Extracted entries:
—————

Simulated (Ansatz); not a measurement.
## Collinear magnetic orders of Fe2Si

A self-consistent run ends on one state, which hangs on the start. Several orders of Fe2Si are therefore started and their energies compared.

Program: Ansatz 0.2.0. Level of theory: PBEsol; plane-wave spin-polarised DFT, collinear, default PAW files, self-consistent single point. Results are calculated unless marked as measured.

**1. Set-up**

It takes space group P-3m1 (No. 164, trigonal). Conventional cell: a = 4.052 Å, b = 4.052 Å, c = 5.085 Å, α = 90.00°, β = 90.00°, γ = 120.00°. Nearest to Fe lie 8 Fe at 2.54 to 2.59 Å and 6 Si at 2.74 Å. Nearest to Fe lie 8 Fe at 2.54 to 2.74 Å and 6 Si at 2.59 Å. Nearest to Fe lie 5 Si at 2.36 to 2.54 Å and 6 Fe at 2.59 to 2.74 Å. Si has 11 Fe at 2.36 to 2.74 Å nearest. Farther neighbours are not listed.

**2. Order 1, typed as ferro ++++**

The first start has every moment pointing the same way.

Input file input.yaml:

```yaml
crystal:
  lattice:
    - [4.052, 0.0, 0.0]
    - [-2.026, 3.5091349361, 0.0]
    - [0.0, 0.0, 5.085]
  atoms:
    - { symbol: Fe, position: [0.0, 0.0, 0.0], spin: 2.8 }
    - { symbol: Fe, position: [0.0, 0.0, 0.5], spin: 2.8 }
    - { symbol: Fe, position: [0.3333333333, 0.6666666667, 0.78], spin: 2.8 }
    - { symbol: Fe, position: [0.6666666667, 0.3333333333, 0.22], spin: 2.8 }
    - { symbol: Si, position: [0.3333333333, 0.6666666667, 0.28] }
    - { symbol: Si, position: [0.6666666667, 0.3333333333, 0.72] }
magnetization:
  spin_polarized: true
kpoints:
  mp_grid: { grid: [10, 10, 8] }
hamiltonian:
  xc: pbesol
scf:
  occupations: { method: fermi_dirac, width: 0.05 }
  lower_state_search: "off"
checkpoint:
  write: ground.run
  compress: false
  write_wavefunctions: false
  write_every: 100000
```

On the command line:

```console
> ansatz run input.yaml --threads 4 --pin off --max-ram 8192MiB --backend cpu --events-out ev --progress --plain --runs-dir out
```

—————

Activity:
Would you copy, word for word, only the lines from the start of the listing to the one that contains "A self-consistent run", both included?

Written answer:
Simulated (Ansatz); not a measurement.
## Collinear magnetic orders of Fe2Si

A self-consistent run ends on one state, which hangs on the start. Several orders of Fe2Si are therefore started and their energies compared.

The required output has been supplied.